*** Begin section ***

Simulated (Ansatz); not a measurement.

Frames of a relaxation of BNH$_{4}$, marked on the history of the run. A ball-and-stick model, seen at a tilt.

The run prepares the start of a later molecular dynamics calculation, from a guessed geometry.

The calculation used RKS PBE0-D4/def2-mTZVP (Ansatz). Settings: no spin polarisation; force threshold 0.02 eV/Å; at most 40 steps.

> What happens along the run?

*** End section ***

- Work item:
Everything above from the line with "Frames of a" to the line with "The calculation used", both included, must be repeated exactly, and nothing outside that range.

- Task response:
Frames of a relaxation of BNH$_{4}$, marked on the history of the run. A ball-and-stick model, seen at a tilt.

The run prepares the start of a later molecular dynamics calculation, from a guessed geometry.

The calculation used RKS PBE0-D4/def2-mTZVP (Ansatz). Settings: no spin polarisation; force threshold 0.02 eV/Å; at most 40 steps.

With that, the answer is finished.